Start of Block

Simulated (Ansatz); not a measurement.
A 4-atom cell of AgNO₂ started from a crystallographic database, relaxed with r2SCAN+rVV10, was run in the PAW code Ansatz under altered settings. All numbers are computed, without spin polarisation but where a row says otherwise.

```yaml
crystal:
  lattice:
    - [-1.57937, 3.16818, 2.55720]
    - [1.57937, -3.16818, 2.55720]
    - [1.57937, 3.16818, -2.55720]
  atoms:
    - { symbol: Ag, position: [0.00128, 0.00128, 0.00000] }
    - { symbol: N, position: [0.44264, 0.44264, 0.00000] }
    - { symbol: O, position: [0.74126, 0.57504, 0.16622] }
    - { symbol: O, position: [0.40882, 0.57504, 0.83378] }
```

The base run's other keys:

End of Block

--- ASSIGNED TASK ---
Each entry must be retyped exactly as it was written above.

--- ANSWER SECTION ---
Simulated (Ansatz); not a measurement.
A 4-atom cell of AgNO₂ started from a crystallographic database, relaxed with r2SCAN+rVV10, was run in the PAW code Ansatz under altered settings. All numbers are computed, without spin polarisation but where a row says otherwise.

```yaml
crystal:
  lattice:
    - [-1.57937, 3.16818, 2.55720]
    - [1.57937, -3.16818, 2.55720]
    - [1.57937, 3.16818, -2.55720]
  atoms:
    - { symbol: Ag, position: [0.00128, 0.00128, 0.00000] }
    - { symbol: N, position: [0.44264, 0.44264, 0.00000] }
    - { symbol: O, position: [0.74126, 0.57504, 0.16622] }
    - { symbol: O, position: [0.40882, 0.57504, 0.83378] }
```

The base run's other keys:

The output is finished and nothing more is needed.